> [MATERIAL SHOWN]:

· · · · · · ·

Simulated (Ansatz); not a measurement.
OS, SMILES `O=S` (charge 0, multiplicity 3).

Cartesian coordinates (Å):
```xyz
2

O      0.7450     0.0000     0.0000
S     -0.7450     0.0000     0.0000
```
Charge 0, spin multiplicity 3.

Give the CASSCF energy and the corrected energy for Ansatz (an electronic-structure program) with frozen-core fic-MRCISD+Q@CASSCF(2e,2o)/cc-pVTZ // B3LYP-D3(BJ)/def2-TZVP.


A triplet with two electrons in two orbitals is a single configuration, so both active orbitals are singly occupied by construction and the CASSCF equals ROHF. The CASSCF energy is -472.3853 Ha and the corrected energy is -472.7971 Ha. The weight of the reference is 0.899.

· · · · · · ·

> [TASK ITEM]:
Would you copy out all the entries above without changing a single character?

> [ANSWER SECTION]:
Simulated (Ansatz); not a measurement.
OS, SMILES `O=S` (charge 0, multiplicity 3).

Cartesian coordinates (Å):
```xyz
2

O      0.7450     0.0000     0.0000
S     -0.7450     0.0000     0.0000
```
Charge 0, spin multiplicity 3.

Give the CASSCF energy and the corrected energy for Ansatz (an electronic-structure program) with frozen-core fic-MRCISD+Q@CASSCF(2e,2o)/cc-pVTZ // B3LYP-D3(BJ)/def2-TZVP.


A triplet with two electrons in two orbitals is a single configuration, so both active orbitals are singly occupied by construction and the CASSCF equals ROHF. The CASSCF energy is -472.3853 Ha and the corrected energy is -472.7971 Ha. The weight of the reference is 0.899.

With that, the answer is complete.